ASSIGNED TASK -
Begin at the top of the records and copy each line exactly. The line containing "- Spin: not polarised" is the last one to include.

ENTRIES PROVIDED -
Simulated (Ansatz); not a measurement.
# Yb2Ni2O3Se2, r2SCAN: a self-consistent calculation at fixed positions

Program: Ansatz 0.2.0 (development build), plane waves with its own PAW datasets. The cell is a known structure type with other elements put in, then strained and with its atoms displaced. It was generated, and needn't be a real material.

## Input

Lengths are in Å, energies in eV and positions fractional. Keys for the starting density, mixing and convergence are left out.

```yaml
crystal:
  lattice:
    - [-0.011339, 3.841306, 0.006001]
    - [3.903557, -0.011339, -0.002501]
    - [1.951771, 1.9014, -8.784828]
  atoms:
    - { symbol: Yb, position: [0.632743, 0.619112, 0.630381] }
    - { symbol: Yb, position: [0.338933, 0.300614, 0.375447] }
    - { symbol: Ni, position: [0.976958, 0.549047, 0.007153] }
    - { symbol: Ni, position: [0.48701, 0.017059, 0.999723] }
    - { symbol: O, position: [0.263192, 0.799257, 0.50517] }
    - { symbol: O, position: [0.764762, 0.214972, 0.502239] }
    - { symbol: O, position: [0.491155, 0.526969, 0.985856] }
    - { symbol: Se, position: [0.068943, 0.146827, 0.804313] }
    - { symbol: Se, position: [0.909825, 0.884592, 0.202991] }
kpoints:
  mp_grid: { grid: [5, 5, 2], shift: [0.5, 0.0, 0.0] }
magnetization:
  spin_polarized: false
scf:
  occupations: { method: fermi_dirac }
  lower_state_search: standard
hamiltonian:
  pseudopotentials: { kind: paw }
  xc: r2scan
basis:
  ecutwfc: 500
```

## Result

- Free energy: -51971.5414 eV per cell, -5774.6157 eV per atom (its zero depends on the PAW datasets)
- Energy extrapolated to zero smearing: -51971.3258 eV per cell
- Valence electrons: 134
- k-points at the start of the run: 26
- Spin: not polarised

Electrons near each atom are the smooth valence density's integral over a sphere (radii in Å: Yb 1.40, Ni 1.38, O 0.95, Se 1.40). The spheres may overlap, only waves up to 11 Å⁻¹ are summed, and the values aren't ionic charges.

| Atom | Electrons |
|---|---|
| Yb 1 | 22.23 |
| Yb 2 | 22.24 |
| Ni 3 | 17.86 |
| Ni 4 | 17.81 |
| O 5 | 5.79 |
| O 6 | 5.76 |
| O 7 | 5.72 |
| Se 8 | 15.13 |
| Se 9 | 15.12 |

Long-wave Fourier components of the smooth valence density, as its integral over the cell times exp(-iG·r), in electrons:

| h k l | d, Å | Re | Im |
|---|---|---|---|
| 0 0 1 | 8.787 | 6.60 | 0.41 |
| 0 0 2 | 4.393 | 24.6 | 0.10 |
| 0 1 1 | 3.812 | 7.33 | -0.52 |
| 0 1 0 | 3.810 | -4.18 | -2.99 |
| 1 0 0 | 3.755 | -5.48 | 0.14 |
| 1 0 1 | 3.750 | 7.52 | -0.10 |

SOLUTION -
Simulated (Ansatz); not a measurement.
# Yb2Ni2O3Se2, r2SCAN: a self-consistent calculation at fixed positions

Program: Ansatz 0.2.0 (development build), plane waves with its own PAW datasets. The cell is a known structure type with other elements put in, then strained and with its atoms displaced. It was generated, and needn't be a real material.

## Input

Lengths are in Å, energies in eV and positions fractional. Keys for the starting density, mixing and convergence are left out.

```yaml
crystal:
  lattice:
    - [-0.011339, 3.841306, 0.006001]
    - [3.903557, -0.011339, -0.002501]
    - [1.951771, 1.9014, -8.784828]
  atoms:
    - { symbol: Yb, position: [0.632743, 0.619112, 0.630381] }
    - { symbol: Yb, position: [0.338933, 0.300614, 0.375447] }
    - { symbol: Ni, position: [0.976958, 0.549047, 0.007153] }
    - { symbol: Ni, position: [0.48701, 0.017059, 0.999723] }
    - { symbol: O, position: [0.263192, 0.799257, 0.50517] }
    - { symbol: O, position: [0.764762, 0.214972, 0.502239] }
    - { symbol: O, position: [0.491155, 0.526969, 0.985856] }
    - { symbol: Se, position: [0.068943, 0.146827, 0.804313] }
    - { symbol: Se, position: [0.909825, 0.884592, 0.202991] }
kpoints:
  mp_grid: { grid: [5, 5, 2], shift: [0.5, 0.0, 0.0] }
magnetization:
  spin_polarized: false
scf:
  occupations: { method: fermi_dirac }
  lower_state_search: standard
hamiltonian:
  pseudopotentials: { kind: paw }
  xc: r2scan
basis:
  ecutwfc: 500
```

## Result

- Free energy: -51971.5414 eV per cell, -5774.6157 eV per atom (its zero depends on the PAW datasets)
- Energy extrapolated to zero smearing: -51971.3258 eV per cell
- Valence electrons: 134
- k-points at the start of the run: 26
- Spin: not polarised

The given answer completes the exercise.